▶ _Action item_
Would you please retype, exactly, the lines of the listing below between the line with "Runs of VASP" and the line with "Solution. (a) 9.35; (b) 9.03; (c) 5.86.", inclusive?

▶ _Data excerpts_
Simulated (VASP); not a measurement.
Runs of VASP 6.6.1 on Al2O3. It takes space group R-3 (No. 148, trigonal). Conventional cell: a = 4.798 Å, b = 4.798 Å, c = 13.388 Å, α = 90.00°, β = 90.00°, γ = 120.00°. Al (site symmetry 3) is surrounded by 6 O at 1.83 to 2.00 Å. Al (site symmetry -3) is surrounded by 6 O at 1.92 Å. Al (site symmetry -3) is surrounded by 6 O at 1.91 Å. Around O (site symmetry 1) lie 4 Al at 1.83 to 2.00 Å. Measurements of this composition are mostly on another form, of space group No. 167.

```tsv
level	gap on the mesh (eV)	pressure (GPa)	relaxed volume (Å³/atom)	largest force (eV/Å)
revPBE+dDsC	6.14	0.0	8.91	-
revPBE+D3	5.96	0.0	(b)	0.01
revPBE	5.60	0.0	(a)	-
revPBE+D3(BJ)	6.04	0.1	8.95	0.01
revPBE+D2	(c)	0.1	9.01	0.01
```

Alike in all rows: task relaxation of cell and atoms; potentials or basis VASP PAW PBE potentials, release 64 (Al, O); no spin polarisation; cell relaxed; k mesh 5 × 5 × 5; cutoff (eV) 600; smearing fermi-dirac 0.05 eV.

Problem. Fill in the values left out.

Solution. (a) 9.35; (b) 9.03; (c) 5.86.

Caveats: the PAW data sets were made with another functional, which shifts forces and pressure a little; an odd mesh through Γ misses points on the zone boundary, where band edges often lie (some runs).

▶ _Reply_
Runs of VASP 6.6.1 on Al2O3. It takes space group R-3 (No. 148, trigonal). Conventional cell: a = 4.798 Å, b = 4.798 Å, c = 13.388 Å, α = 90.00°, β = 90.00°, γ = 120.00°. Al (site symmetry 3) is surrounded by 6 O at 1.83 to 2.00 Å. Al (site symmetry -3) is surrounded by 6 O at 1.92 Å. Al (site symmetry -3) is surrounded by 6 O at 1.91 Å. Around O (site symmetry 1) lie 4 Al at 1.83 to 2.00 Å. Measurements of this composition are mostly on another form, of space group No. 167.

```tsv
level	gap on the mesh (eV)	pressure (GPa)	relaxed volume (Å³/atom)	largest force (eV/Å)
revPBE+dDsC	6.14	0.0	8.91	-
revPBE+D3	5.96	0.0	(b)	0.01
revPBE	5.60	0.0	(a)	-
revPBE+D3(BJ)	6.04	0.1	8.95	0.01
revPBE+D2	(c)	0.1	9.01	0.01
```

Alike in all rows: task relaxation of cell and atoms; potentials or basis VASP PAW PBE potentials, release 64 (Al, O); no spin polarisation; cell relaxed; k mesh 5 × 5 × 5; cutoff (eV) 600; smearing fermi-dirac 0.05 eV.

Problem. Fill in the values left out.

Solution. (a) 9.35; (b) 9.03; (c) 5.86.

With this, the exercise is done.